- _WORK REQUEST_
Stop after the line with "Single point, LDA**"; until then, please copy every line of the records word for word from the first.

- _SOURCE INFORMATION_

- - - - -

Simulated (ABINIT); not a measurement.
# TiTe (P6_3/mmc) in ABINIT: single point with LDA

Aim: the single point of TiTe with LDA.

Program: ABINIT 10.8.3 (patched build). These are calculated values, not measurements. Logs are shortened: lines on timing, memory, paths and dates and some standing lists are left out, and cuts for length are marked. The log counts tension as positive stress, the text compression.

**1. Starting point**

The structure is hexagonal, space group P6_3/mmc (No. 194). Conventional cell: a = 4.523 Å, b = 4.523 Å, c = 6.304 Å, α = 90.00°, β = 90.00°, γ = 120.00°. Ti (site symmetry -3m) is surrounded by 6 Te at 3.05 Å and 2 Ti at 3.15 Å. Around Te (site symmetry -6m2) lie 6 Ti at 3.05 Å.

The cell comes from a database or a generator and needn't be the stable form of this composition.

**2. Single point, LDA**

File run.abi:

- - - - -

- _WORKED SOLUTION_
Simulated (ABINIT); not a measurement.
# TiTe (P6_3/mmc) in ABINIT: single point with LDA

Aim: the single point of TiTe with LDA.

Program: ABINIT 10.8.3 (patched build). These are calculated values, not measurements. Logs are shortened: lines on timing, memory, paths and dates and some standing lists are left out, and cuts for length are marked. The log counts tension as positive stress, the text compression.

**1. Starting point**

The structure is hexagonal, space group P6_3/mmc (No. 194). Conventional cell: a = 4.523 Å, b = 4.523 Å, c = 6.304 Å, α = 90.00°, β = 90.00°, γ = 120.00°. Ti (site symmetry -3m) is surrounded by 6 Te at 3.05 Å and 2 Ti at 3.15 Å. Around Te (site symmetry -6m2) lie 6 Ti at 3.05 Å.

The cell comes from a database or a generator and needn't be the stable form of this composition.

**2. Single point, LDA**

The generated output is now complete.